[Opening INFORMATION section]

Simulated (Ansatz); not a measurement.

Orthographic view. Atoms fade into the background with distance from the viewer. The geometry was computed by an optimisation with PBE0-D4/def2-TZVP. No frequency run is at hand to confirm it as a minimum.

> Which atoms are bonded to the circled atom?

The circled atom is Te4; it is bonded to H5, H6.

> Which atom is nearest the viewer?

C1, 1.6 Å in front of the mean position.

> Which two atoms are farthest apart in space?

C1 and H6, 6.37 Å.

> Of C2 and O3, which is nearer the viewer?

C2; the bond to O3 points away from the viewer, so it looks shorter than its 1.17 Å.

[Closing INFORMATION section]

§ **WORK TASK**
Word for word, restate the lines above from the line containing "apart in space?" through the line containing "nearer the viewer?", with both included and nothing else.

§ **EXERCISE SOLUTION**
> Which two atoms are farthest apart in space?

C1 and H6, 6.37 Å.

> Of C2 and O3, which is nearer the viewer?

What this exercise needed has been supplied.